### [Source data]
-.-.-

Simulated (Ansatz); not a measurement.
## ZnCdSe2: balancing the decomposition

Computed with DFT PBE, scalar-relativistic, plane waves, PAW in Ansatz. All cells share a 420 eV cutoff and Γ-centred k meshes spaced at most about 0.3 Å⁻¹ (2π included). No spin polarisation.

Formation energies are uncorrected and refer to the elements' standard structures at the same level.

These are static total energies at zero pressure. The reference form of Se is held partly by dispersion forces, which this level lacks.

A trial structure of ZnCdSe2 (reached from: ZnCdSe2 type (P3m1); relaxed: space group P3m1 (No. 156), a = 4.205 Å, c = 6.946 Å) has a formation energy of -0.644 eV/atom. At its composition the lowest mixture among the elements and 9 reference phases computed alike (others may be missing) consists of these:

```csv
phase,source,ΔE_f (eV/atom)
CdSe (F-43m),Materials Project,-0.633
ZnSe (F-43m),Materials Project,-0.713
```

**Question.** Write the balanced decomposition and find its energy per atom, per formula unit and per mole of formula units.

-.-.-

### [Work item]
Both the first line of the data above and the line with "Formation energies are" must be included; please return exactly those lines and the ones between them.

### [Exercise answer]
Simulated (Ansatz); not a measurement.
## ZnCdSe2: balancing the decomposition

Computed with DFT PBE, scalar-relativistic, plane waves, PAW in Ansatz. All cells share a 420 eV cutoff and Γ-centred k meshes spaced at most about 0.3 Å⁻¹ (2π included). No spin polarisation.

Formation energies are uncorrected and refer to the elements' standard structures at the same level.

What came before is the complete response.